- Assigned task:
Transcribe the data exactly, stopping after the "- Valence electrons: 164" line.

- Dataset records:
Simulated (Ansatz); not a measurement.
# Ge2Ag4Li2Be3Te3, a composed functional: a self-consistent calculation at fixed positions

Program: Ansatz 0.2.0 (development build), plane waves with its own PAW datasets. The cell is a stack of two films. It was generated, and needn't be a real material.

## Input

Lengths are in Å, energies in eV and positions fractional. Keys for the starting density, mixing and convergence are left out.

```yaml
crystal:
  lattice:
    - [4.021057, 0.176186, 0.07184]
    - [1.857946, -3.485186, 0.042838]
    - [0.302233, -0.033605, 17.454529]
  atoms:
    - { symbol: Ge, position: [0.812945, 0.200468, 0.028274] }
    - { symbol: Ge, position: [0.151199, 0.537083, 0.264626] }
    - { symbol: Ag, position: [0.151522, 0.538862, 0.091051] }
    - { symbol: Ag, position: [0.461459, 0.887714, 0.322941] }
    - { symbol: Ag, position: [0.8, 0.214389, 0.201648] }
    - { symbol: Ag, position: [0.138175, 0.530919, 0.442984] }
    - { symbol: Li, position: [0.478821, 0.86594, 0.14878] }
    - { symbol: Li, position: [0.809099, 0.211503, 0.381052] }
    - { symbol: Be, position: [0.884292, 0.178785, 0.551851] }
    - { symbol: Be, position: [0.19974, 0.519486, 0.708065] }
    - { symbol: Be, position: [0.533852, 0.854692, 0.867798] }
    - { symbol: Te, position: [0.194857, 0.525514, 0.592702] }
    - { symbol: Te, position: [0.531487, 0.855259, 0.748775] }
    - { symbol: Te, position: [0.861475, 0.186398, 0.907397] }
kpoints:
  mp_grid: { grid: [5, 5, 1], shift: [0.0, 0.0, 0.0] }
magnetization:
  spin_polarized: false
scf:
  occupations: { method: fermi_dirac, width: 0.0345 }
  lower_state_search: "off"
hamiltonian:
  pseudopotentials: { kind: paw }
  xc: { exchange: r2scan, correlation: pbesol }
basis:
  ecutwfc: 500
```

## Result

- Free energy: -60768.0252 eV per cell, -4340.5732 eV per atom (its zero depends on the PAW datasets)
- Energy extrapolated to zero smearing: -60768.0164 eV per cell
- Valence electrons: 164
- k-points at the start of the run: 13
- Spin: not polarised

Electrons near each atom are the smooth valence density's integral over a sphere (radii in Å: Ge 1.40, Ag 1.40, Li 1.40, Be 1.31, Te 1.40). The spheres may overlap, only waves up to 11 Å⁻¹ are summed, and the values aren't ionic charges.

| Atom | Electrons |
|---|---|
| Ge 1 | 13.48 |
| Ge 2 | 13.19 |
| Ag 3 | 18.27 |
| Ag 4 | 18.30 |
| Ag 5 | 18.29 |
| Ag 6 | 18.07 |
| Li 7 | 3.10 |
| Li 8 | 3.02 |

- Your response:
Simulated (Ansatz); not a measurement.
# Ge2Ag4Li2Be3Te3, a composed functional: a self-consistent calculation at fixed positions

Program: Ansatz 0.2.0 (development build), plane waves with its own PAW datasets. The cell is a stack of two films. It was generated, and needn't be a real material.

## Input

Lengths are in Å, energies in eV and positions fractional. Keys for the starting density, mixing and convergence are left out.

```yaml
crystal:
  lattice:
    - [4.021057, 0.176186, 0.07184]
    - [1.857946, -3.485186, 0.042838]
    - [0.302233, -0.033605, 17.454529]
  atoms:
    - { symbol: Ge, position: [0.812945, 0.200468, 0.028274] }
    - { symbol: Ge, position: [0.151199, 0.537083, 0.264626] }
    - { symbol: Ag, position: [0.151522, 0.538862, 0.091051] }
    - { symbol: Ag, position: [0.461459, 0.887714, 0.322941] }
    - { symbol: Ag, position: [0.8, 0.214389, 0.201648] }
    - { symbol: Ag, position: [0.138175, 0.530919, 0.442984] }
    - { symbol: Li, position: [0.478821, 0.86594, 0.14878] }
    - { symbol: Li, position: [0.809099, 0.211503, 0.381052] }
    - { symbol: Be, position: [0.884292, 0.178785, 0.551851] }
    - { symbol: Be, position: [0.19974, 0.519486, 0.708065] }
    - { symbol: Be, position: [0.533852, 0.854692, 0.867798] }
    - { symbol: Te, position: [0.194857, 0.525514, 0.592702] }
    - { symbol: Te, position: [0.531487, 0.855259, 0.748775] }
    - { symbol: Te, position: [0.861475, 0.186398, 0.907397] }
kpoints:
  mp_grid: { grid: [5, 5, 1], shift: [0.0, 0.0, 0.0] }
magnetization:
  spin_polarized: false
scf:
  occupations: { method: fermi_dirac, width: 0.0345 }
  lower_state_search: "off"
hamiltonian:
  pseudopotentials: { kind: paw }
  xc: { exchange: r2scan, correlation: pbesol }
basis:
  ecutwfc: 500
```

## Result

- Free energy: -60768.0252 eV per cell, -4340.5732 eV per atom (its zero depends on the PAW datasets)
- Energy extrapolated to zero smearing: -60768.0164 eV per cell
- Valence electrons: 164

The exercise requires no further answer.